** Work order **
Reproduce exactly, and only, the lines running from the start of the entries below to the line containing "## 1. Starting geometry".

···
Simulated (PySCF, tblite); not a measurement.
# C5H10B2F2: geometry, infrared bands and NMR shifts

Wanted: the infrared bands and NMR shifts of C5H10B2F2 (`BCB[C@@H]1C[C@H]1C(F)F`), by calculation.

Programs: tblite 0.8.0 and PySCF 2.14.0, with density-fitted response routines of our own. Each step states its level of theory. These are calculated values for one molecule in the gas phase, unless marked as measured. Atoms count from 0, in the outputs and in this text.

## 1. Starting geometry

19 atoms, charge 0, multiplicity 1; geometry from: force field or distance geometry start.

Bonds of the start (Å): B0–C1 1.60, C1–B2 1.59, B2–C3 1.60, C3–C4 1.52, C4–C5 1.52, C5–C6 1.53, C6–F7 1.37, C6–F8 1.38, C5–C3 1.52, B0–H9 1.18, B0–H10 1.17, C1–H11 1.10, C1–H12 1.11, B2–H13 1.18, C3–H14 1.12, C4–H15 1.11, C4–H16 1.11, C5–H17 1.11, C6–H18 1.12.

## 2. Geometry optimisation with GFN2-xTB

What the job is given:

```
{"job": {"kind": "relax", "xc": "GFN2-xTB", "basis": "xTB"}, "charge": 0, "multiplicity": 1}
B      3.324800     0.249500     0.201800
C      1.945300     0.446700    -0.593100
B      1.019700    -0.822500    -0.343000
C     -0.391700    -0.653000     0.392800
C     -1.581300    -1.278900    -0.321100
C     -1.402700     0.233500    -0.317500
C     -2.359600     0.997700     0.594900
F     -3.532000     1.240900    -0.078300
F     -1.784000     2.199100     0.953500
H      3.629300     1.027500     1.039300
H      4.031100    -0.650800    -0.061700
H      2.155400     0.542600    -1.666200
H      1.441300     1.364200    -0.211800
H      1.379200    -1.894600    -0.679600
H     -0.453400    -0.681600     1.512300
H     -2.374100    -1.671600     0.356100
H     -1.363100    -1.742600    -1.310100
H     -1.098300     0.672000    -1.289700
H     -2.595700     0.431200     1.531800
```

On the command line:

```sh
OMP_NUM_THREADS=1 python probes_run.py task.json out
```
···

** Result **
Simulated (PySCF, tblite); not a measurement.
# C5H10B2F2: geometry, infrared bands and NMR shifts

Wanted: the infrared bands and NMR shifts of C5H10B2F2 (`BCB[C@@H]1C[C@H]1C(F)F`), by calculation.

Programs: tblite 0.8.0 and PySCF 2.14.0, with density-fitted response routines of our own. Each step states its level of theory. These are calculated values for one molecule in the gas phase, unless marked as measured. Atoms count from 0, in the outputs and in this text.

## 1. Starting geometry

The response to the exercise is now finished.